_WORK ORDER_:
Every line of the data below needs to be reproduced exactly.

_GIVEN RECORDS_:
★ ★ ★ ★ ★
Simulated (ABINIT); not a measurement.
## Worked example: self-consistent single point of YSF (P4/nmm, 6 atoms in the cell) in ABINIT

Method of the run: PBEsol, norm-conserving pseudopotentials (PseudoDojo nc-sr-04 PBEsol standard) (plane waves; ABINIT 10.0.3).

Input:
★ ★ ★ ★ ★

_EXERCISE RESULT_:
Simulated (ABINIT); not a measurement.
## Worked example: self-consistent single point of YSF (P4/nmm, 6 atoms in the cell) in ABINIT

Method of the run: PBEsol, norm-conserving pseudopotentials (PseudoDojo nc-sr-04 PBEsol standard) (plane waves; ABINIT 10.0.3).

Input:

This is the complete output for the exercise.